• **Data extracts**
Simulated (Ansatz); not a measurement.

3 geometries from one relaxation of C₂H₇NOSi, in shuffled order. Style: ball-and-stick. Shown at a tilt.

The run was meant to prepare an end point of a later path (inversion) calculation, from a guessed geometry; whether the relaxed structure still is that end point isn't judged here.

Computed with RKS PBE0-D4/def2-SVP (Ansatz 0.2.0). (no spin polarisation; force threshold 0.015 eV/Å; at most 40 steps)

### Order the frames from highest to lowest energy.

• **Required action**
The first line of the entries above and every line after it, up to and including the line with "The run was", should be set down exactly.

• **Worked solution**
Simulated (Ansatz); not a measurement.

3 geometries from one relaxation of C₂H₇NOSi, in shuffled order. Style: ball-and-stick. Shown at a tilt.

The run was meant to prepare an end point of a later path (inversion) calculation, from a guessed geometry; whether the relaxed structure still is that end point isn't judged here.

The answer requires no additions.